_____

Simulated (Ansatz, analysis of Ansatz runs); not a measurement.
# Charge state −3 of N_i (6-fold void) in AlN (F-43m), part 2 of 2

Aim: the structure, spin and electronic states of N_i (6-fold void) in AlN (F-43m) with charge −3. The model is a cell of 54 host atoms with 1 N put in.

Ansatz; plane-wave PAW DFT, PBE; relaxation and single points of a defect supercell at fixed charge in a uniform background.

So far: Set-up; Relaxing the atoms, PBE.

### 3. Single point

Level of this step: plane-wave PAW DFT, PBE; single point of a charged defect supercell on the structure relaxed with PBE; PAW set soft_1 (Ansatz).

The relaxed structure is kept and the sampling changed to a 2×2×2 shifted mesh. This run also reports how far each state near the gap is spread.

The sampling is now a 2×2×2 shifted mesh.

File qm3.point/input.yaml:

_____

Extract each line of the material exactly as it stands.

Your response -
Simulated (Ansatz, analysis of Ansatz runs); not a measurement.
# Charge state −3 of N_i (6-fold void) in AlN (F-43m), part 2 of 2

Aim: the structure, spin and electronic states of N_i (6-fold void) in AlN (F-43m) with charge −3. The model is a cell of 54 host atoms with 1 N put in.

Ansatz; plane-wave PAW DFT, PBE; relaxation and single points of a defect supercell at fixed charge in a uniform background.

So far: Set-up; Relaxing the atoms, PBE.

### 3. Single point

Level of this step: plane-wave PAW DFT, PBE; single point of a charged defect supercell on the structure relaxed with PBE; PAW set soft_1 (Ansatz).

The relaxed structure is kept and the sampling changed to a 2×2×2 shifted mesh. This run also reports how far each state near the gap is spread.

The sampling is now a 2×2×2 shifted mesh.

File qm3.point/input.yaml:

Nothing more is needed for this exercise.